[Work order] An exact copy of every record is the required answer.

================
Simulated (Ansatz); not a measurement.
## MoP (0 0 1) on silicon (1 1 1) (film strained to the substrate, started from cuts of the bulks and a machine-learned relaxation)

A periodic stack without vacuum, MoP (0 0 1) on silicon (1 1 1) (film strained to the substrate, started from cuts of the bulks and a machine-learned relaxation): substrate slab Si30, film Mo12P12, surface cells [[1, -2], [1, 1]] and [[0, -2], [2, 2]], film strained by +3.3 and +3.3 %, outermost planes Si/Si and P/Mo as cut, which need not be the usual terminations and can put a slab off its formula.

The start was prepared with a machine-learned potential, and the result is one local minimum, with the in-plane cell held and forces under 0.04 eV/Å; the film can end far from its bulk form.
================

[Exercise answer]
Simulated (Ansatz); not a measurement.
## MoP (0 0 1) on silicon (1 1 1) (film strained to the substrate, started from cuts of the bulks and a machine-learned relaxation)

A periodic stack without vacuum, MoP (0 0 1) on silicon (1 1 1) (film strained to the substrate, started from cuts of the bulks and a machine-learned relaxation): substrate slab Si30, film Mo12P12, surface cells [[1, -2], [1, 1]] and [[0, -2], [2, 2]], film strained by +3.3 and +3.3 %, outermost planes Si/Si and P/Mo as cut, which need not be the usual terminations and can put a slab off its formula.

The start was prepared with a machine-learned potential, and the result is one local minimum, with the in-plane cell held and forces under 0.04 eV/Å; the film can end far from its bulk form.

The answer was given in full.